▶ RECORDS SUPPLIED
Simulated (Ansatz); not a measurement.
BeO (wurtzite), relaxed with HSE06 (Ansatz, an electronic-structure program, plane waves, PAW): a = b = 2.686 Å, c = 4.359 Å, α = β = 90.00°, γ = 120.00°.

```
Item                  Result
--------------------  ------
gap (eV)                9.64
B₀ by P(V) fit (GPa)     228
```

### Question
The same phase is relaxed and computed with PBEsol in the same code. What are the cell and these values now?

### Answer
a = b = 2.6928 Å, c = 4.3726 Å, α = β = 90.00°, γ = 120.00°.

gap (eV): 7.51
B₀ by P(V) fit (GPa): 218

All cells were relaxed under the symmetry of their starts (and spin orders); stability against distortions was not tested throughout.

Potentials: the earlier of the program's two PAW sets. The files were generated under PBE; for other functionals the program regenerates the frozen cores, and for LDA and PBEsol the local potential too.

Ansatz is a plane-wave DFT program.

▶ WORK TASK
Each entry above should be output again, precisely as given.

▶ RESPONSE AREA
Simulated (Ansatz); not a measurement.
BeO (wurtzite), relaxed with HSE06 (Ansatz, an electronic-structure program, plane waves, PAW): a = b = 2.686 Å, c = 4.359 Å, α = β = 90.00°, γ = 120.00°.

```
Item                  Result
--------------------  ------
gap (eV)                9.64
B₀ by P(V) fit (GPa)     228
```

### Question
The same phase is relaxed and computed with PBEsol in the same code. What are the cell and these values now?

### Answer
a = b = 2.6928 Å, c = 4.3726 Å, α = β = 90.00°, γ = 120.00°.

gap (eV): 7.51
B₀ by P(V) fit (GPa): 218

All cells were relaxed under the symmetry of their starts (and spin orders); stability against distortions was not tested throughout.

Potentials: the earlier of the program's two PAW sets. The files were generated under PBE; for other functionals the program regenerates the frozen cores, and for LDA and PBEsol the local potential too.

Ansatz is a plane-wave DFT program.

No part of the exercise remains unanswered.